# Brief
Every line that appears in the listing is to be set down verbatim.

# Data for review

______

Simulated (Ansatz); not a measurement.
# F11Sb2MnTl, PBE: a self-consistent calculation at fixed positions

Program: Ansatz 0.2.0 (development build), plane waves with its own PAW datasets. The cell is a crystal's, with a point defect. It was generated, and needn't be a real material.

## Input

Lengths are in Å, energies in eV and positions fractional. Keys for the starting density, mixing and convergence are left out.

______

# Solution
Simulated (Ansatz); not a measurement.
# F11Sb2MnTl, PBE: a self-consistent calculation at fixed positions

Program: Ansatz 0.2.0 (development build), plane waves with its own PAW datasets. The cell is a crystal's, with a point defect. It was generated, and needn't be a real material.

## Input

Lengths are in Å, energies in eV and positions fractional. Keys for the starting density, mixing and convergence are left out.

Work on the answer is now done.